Assigned task
What you return must match the listing word for word.

╭──

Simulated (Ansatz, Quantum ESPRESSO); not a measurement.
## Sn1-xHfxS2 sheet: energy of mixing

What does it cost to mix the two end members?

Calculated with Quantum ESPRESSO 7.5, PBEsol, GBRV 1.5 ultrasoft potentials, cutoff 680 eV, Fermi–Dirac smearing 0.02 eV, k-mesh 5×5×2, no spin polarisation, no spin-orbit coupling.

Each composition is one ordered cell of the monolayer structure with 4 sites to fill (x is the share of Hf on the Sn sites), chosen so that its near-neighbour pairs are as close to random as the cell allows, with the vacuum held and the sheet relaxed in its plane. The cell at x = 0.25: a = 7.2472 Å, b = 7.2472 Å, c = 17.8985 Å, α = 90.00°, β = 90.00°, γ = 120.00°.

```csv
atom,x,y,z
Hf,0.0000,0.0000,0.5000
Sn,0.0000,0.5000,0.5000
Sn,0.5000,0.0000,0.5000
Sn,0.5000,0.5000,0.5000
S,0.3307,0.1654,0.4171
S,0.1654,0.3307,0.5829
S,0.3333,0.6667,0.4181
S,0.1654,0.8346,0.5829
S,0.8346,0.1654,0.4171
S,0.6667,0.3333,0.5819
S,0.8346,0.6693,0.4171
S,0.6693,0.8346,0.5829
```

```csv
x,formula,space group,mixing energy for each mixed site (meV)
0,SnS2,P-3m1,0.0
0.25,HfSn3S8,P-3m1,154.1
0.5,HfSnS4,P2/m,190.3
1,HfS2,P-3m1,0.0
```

╰──

Written reply
Simulated (Ansatz, Quantum ESPRESSO); not a measurement.
## Sn1-xHfxS2 sheet: energy of mixing

What does it cost to mix the two end members?

Calculated with Quantum ESPRESSO 7.5, PBEsol, GBRV 1.5 ultrasoft potentials, cutoff 680 eV, Fermi–Dirac smearing 0.02 eV, k-mesh 5×5×2, no spin polarisation, no spin-orbit coupling.

Each composition is one ordered cell of the monolayer structure with 4 sites to fill (x is the share of Hf on the Sn sites), chosen so that its near-neighbour pairs are as close to random as the cell allows, with the vacuum held and the sheet relaxed in its plane. The cell at x = 0.25: a = 7.2472 Å, b = 7.2472 Å, c = 17.8985 Å, α = 90.00°, β = 90.00°, γ = 120.00°.

```csv
atom,x,y,z
Hf,0.0000,0.0000,0.5000
Sn,0.0000,0.5000,0.5000
Sn,0.5000,0.0000,0.5000
Sn,0.5000,0.5000,0.5000
S,0.3307,0.1654,0.4171
S,0.1654,0.3307,0.5829
S,0.3333,0.6667,0.4181
S,0.1654,0.8346,0.5829
S,0.8346,0.1654,0.4171
S,0.6667,0.3333,0.5819
S,0.8346,0.6693,0.4171
S,0.6693,0.8346,0.5829
```

```csv
x,formula,space group,mixing energy for each mixed site (meV)
0,SnS2,P-3m1,0.0
0.25,HfSn3S8,P-3m1,154.1
0.5,HfSnS4,P2/m,190.3
1,HfS2,P-3m1,0.0
```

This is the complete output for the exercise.